▶ _Work order_
Print the whole listing, unchanged.

┄┄┄┄┄┄┄┄┄┄┄┄┄┄┄┄┄┄┄┄

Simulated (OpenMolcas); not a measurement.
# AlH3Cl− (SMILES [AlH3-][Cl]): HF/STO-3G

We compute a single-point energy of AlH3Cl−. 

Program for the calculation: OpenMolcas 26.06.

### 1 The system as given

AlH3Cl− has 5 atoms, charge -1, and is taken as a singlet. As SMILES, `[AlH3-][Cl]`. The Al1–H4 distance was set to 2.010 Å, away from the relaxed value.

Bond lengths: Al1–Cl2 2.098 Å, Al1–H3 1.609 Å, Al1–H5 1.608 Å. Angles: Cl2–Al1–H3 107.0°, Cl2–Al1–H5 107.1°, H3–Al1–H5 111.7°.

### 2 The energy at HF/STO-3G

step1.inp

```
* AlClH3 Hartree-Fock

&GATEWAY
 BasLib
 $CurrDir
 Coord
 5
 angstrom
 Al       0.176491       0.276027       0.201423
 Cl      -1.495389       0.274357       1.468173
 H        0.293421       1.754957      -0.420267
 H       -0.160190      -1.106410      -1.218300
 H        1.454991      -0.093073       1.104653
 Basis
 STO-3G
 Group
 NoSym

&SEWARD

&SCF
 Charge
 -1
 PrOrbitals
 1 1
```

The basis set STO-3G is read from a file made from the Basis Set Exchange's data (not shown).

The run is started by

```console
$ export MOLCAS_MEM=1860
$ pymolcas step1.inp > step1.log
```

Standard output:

┄┄┄┄┄┄┄┄┄┄┄┄┄┄┄┄┄┄┄┄

▶ _Task output_
Simulated (OpenMolcas); not a measurement.
# AlH3Cl− (SMILES [AlH3-][Cl]): HF/STO-3G

We compute a single-point energy of AlH3Cl−. 

Program for the calculation: OpenMolcas 26.06.

### 1 The system as given

AlH3Cl− has 5 atoms, charge -1, and is taken as a singlet. As SMILES, `[AlH3-][Cl]`. The Al1–H4 distance was set to 2.010 Å, away from the relaxed value.

Bond lengths: Al1–Cl2 2.098 Å, Al1–H3 1.609 Å, Al1–H5 1.608 Å. Angles: Cl2–Al1–H3 107.0°, Cl2–Al1–H5 107.1°, H3–Al1–H5 111.7°.

### 2 The energy at HF/STO-3G

step1.inp

```
* AlClH3 Hartree-Fock

&GATEWAY
 BasLib
 $CurrDir
 Coord
 5
 angstrom
 Al       0.176491       0.276027       0.201423
 Cl      -1.495389       0.274357       1.468173
 H        0.293421       1.754957      -0.420267
 H       -0.160190      -1.106410      -1.218300
 H        1.454991      -0.093073       1.104653
 Basis
 STO-3G
 Group
 NoSym

&SEWARD

&SCF
 Charge
 -1
 PrOrbitals
 1 1
```

The basis set STO-3G is read from a file made from the Basis Set Exchange's data (not shown).

The run is started by

```console
$ export MOLCAS_MEM=1860
$ pymolcas step1.inp > step1.log
```

Standard output:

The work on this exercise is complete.